> Material shown
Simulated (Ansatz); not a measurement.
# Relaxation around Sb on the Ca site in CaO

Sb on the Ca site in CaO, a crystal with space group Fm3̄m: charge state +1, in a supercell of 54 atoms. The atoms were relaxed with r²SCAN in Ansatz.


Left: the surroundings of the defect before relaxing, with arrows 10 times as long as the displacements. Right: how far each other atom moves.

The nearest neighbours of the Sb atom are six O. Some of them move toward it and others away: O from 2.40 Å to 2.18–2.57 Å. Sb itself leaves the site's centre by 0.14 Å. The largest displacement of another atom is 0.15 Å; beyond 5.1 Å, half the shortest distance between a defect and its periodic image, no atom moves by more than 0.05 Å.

> Action item
Return the material exactly as it stands above, but only from its first line to the line containing "Left: the surroundings", both ends included.

> Written response
Simulated (Ansatz); not a measurement.
# Relaxation around Sb on the Ca site in CaO

Sb on the Ca site in CaO, a crystal with space group Fm3̄m: charge state +1, in a supercell of 54 atoms. The atoms were relaxed with r²SCAN in Ansatz.


Left: the surroundings of the defect before relaxing, with arrows 10 times as long as the displacements. Right: how far each other atom moves.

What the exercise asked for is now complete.